Every entry, from first to last, is to be retyped without any alteration.

────────

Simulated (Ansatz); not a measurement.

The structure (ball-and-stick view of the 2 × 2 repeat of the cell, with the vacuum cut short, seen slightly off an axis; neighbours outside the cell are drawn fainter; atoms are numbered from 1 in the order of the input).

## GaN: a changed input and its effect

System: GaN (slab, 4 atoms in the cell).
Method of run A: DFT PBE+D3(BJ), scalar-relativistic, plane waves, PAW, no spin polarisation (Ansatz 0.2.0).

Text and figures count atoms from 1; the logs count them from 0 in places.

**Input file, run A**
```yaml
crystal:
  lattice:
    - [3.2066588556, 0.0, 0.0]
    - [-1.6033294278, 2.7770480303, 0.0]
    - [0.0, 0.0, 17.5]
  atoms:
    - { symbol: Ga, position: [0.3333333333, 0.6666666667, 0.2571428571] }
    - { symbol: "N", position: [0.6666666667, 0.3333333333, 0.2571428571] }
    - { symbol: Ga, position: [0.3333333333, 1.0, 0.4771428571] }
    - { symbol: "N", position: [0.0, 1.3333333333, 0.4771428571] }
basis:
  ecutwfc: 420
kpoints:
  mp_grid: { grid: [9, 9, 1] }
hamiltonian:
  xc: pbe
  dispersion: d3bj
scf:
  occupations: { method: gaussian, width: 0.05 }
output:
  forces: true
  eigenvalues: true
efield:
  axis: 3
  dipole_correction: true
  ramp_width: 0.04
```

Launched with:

────────

▸ Written answer
Simulated (Ansatz); not a measurement.

The structure (ball-and-stick view of the 2 × 2 repeat of the cell, with the vacuum cut short, seen slightly off an axis; neighbours outside the cell are drawn fainter; atoms are numbered from 1 in the order of the input).

## GaN: a changed input and its effect

System: GaN (slab, 4 atoms in the cell).
Method of run A: DFT PBE+D3(BJ), scalar-relativistic, plane waves, PAW, no spin polarisation (Ansatz 0.2.0).

Text and figures count atoms from 1; the logs count them from 0 in places.

**Input file, run A**
```yaml
crystal:
  lattice:
    - [3.2066588556, 0.0, 0.0]
    - [-1.6033294278, 2.7770480303, 0.0]
    - [0.0, 0.0, 17.5]
  atoms:
    - { symbol: Ga, position: [0.3333333333, 0.6666666667, 0.2571428571] }
    - { symbol: "N", position: [0.6666666667, 0.3333333333, 0.2571428571] }
    - { symbol: Ga, position: [0.3333333333, 1.0, 0.4771428571] }
    - { symbol: "N", position: [0.0, 1.3333333333, 0.4771428571] }
basis:
  ecutwfc: 420
kpoints:
  mp_grid: { grid: [9, 9, 1] }
hamiltonian:
  xc: pbe
  dispersion: d3bj
scf:
  occupations: { method: gaussian, width: 0.05 }
output:
  forces: true
  eigenvalues: true
efield:
  axis: 3
  dipole_correction: true
  ramp_width: 0.04
```

Launched with:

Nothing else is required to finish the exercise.